[Data excerpts]

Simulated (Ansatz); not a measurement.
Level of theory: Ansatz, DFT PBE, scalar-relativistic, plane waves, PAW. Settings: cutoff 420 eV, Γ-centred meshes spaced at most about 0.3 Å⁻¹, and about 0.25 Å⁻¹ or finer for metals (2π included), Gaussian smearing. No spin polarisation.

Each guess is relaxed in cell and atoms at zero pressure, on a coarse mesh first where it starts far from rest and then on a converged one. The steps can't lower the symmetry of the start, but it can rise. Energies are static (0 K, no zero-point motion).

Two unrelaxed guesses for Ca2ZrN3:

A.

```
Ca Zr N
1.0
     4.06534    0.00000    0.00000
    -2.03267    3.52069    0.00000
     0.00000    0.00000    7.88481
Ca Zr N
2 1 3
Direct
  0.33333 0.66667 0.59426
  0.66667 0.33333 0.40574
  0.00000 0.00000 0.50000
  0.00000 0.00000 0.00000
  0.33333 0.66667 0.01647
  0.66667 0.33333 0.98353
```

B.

[/Data excerpts]

Your answer must be the lines from the first line of the records through the line containing "Level of theory: Ansatz, DFT", copied exactly.

Simulated (Ansatz); not a measurement.
Level of theory: Ansatz, DFT PBE, scalar-relativistic, plane waves, PAW. Settings: cutoff 420 eV, Γ-centred meshes spaced at most about 0.3 Å⁻¹, and about 0.25 Å⁻¹ or finer for metals (2π included), Gaussian smearing. No spin polarisation.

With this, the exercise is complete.